■ **Exercise**
Return only the lines running from the first line of the listing through the one with "Problem. What changes?", unchanged.

********************

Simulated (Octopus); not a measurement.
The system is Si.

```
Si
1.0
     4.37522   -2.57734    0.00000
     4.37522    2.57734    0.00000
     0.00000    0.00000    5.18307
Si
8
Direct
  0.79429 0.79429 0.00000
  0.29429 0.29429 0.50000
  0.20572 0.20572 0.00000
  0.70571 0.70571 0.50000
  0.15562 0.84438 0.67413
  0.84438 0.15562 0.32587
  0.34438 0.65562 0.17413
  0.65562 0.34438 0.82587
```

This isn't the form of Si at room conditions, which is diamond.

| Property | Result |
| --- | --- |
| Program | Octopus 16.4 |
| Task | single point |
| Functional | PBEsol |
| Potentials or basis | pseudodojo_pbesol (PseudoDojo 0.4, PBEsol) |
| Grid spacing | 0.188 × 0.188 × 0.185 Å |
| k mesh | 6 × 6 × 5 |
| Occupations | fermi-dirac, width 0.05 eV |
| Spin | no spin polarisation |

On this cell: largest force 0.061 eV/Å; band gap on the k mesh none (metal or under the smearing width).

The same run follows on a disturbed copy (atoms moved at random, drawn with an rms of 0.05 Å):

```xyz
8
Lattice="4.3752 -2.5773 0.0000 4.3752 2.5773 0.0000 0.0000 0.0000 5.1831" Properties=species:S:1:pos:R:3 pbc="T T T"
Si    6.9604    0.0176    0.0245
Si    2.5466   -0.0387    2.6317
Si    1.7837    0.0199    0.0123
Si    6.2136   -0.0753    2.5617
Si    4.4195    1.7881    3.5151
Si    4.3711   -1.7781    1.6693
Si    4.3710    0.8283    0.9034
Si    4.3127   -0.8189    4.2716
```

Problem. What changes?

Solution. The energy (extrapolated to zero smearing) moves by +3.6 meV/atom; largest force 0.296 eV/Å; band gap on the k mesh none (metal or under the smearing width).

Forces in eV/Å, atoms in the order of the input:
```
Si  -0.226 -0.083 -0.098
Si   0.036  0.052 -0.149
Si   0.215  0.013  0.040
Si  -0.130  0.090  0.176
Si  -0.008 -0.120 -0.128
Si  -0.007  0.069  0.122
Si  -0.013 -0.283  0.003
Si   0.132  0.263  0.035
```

********************

■ **Written response**
Simulated (Octopus); not a measurement.
The system is Si.

```
Si
1.0
     4.37522   -2.57734    0.00000
     4.37522    2.57734    0.00000
     0.00000    0.00000    5.18307
Si
8
Direct
  0.79429 0.79429 0.00000
  0.29429 0.29429 0.50000
  0.20572 0.20572 0.00000
  0.70571 0.70571 0.50000
  0.15562 0.84438 0.67413
  0.84438 0.15562 0.32587
  0.34438 0.65562 0.17413
  0.65562 0.34438 0.82587
```

This isn't the form of Si at room conditions, which is diamond.

| Property | Result |
| --- | --- |
| Program | Octopus 16.4 |
| Task | single point |
| Functional | PBEsol |
| Potentials or basis | pseudodojo_pbesol (PseudoDojo 0.4, PBEsol) |
| Grid spacing | 0.188 × 0.188 × 0.185 Å |
| k mesh | 6 × 6 × 5 |
| Occupations | fermi-dirac, width 0.05 eV |
| Spin | no spin polarisation |

On this cell: largest force 0.061 eV/Å; band gap on the k mesh none (metal or under the smearing width).

The same run follows on a disturbed copy (atoms moved at random, drawn with an rms of 0.05 Å):

```xyz
8
Lattice="4.3752 -2.5773 0.0000 4.3752 2.5773 0.0000 0.0000 0.0000 5.1831" Properties=species:S:1:pos:R:3 pbc="T T T"
Si    6.9604    0.0176    0.0245
Si    2.5466   -0.0387    2.6317
Si    1.7837    0.0199    0.0123
Si    6.2136   -0.0753    2.5617
Si    4.4195    1.7881    3.5151
Si    4.3711   -1.7781    1.6693
Si    4.3710    0.8283    0.9034
Si    4.3127   -0.8189    4.2716
```

Problem. What changes?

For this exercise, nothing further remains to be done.